#### Assigned task
What the task needs is every record repeated exactly, nothing more.

#### Data shown

====

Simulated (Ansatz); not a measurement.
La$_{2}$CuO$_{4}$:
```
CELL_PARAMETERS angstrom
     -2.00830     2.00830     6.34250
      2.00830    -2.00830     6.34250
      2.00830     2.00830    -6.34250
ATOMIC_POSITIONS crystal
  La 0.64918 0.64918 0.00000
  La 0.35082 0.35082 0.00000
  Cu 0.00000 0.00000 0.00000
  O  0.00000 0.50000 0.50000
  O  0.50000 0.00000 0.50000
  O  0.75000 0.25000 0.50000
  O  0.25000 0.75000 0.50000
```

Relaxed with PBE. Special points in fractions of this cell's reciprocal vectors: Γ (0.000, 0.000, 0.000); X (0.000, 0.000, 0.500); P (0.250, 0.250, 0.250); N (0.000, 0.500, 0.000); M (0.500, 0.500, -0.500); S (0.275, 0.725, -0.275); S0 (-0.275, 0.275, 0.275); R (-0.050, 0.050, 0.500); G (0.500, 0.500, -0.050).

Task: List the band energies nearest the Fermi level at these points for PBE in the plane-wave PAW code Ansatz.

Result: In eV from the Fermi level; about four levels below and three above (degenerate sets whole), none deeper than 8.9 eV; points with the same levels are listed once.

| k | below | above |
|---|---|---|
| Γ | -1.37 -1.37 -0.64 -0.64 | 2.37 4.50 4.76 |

====

#### Written solution
Simulated (Ansatz); not a measurement.
La$_{2}$CuO$_{4}$:
```
CELL_PARAMETERS angstrom
     -2.00830     2.00830     6.34250
      2.00830    -2.00830     6.34250
      2.00830     2.00830    -6.34250
ATOMIC_POSITIONS crystal
  La 0.64918 0.64918 0.00000
  La 0.35082 0.35082 0.00000
  Cu 0.00000 0.00000 0.00000
  O  0.00000 0.50000 0.50000
  O  0.50000 0.00000 0.50000
  O  0.75000 0.25000 0.50000
  O  0.25000 0.75000 0.50000
```

Relaxed with PBE. Special points in fractions of this cell's reciprocal vectors: Γ (0.000, 0.000, 0.000); X (0.000, 0.000, 0.500); P (0.250, 0.250, 0.250); N (0.000, 0.500, 0.000); M (0.500, 0.500, -0.500); S (0.275, 0.725, -0.275); S0 (-0.275, 0.275, 0.275); R (-0.050, 0.050, 0.500); G (0.500, 0.500, -0.050).

Task: List the band energies nearest the Fermi level at these points for PBE in the plane-wave PAW code Ansatz.

Result: In eV from the Fermi level; about four levels below and three above (degenerate sets whole), none deeper than 8.9 eV; points with the same levels are listed once.

| k | below | above |
|---|---|---|
| Γ | -1.37 -1.37 -0.64 -0.64 | 2.37 4.50 4.76 |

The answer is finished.